Lines from the first one down to the one containing "Hardware: 1 CPU thread, shared host." in the data below are the only ones needed; please return them exactly, both ends included.

== Raw data

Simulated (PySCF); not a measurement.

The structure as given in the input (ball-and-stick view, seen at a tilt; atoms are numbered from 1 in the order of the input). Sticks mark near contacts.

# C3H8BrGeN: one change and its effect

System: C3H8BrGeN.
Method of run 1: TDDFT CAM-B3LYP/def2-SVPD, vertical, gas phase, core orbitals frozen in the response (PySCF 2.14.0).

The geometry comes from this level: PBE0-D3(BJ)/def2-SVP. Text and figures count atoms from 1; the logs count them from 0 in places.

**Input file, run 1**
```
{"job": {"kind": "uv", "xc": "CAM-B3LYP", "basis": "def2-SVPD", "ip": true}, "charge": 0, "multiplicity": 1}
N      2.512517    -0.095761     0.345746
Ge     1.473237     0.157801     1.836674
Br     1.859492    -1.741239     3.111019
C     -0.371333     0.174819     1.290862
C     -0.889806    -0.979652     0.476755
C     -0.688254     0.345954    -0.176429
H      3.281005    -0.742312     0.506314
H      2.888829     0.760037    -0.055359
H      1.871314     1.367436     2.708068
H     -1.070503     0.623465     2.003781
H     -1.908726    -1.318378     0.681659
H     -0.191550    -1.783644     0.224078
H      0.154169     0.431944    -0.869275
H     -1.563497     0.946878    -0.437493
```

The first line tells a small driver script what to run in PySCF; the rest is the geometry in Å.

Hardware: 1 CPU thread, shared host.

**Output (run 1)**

====

Your solution:
Simulated (PySCF); not a measurement.

The structure as given in the input (ball-and-stick view, seen at a tilt; atoms are numbered from 1 in the order of the input). Sticks mark near contacts.

# C3H8BrGeN: one change and its effect

System: C3H8BrGeN.
Method of run 1: TDDFT CAM-B3LYP/def2-SVPD, vertical, gas phase, core orbitals frozen in the response (PySCF 2.14.0).

The geometry comes from this level: PBE0-D3(BJ)/def2-SVP. Text and figures count atoms from 1; the logs count them from 0 in places.

**Input file, run 1**
```
{"job": {"kind": "uv", "xc": "CAM-B3LYP", "basis": "def2-SVPD", "ip": true}, "charge": 0, "multiplicity": 1}
N      2.512517    -0.095761     0.345746
Ge     1.473237     0.157801     1.836674
Br     1.859492    -1.741239     3.111019
C     -0.371333     0.174819     1.290862
C     -0.889806    -0.979652     0.476755
C     -0.688254     0.345954    -0.176429
H      3.281005    -0.742312     0.506314
H      2.888829     0.760037    -0.055359
H      1.871314     1.367436     2.708068
H     -1.070503     0.623465     2.003781
H     -1.908726    -1.318378     0.681659
H     -0.191550    -1.783644     0.224078
H      0.154169     0.431944    -0.869275
H     -1.563497     0.946878    -0.437493
```

The first line tells a small driver script what to run in PySCF; the rest is the geometry in Å.

Hardware: 1 CPU thread, shared host.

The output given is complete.